* [WORK ITEM]
Each entry in the listing below should be returned precisely as it is.

-------------------------
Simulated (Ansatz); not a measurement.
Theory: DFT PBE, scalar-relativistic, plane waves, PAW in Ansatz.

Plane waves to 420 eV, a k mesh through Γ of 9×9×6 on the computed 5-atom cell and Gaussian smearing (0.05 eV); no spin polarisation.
-------------------------

* [ANSWER BOX]
Simulated (Ansatz); not a measurement.
Theory: DFT PBE, scalar-relativistic, plane waves, PAW in Ansatz.

Plane waves to 420 eV, a k mesh through Γ of 9×9×6 on the computed 5-atom cell and Gaussian smearing (0.05 eV); no spin polarisation.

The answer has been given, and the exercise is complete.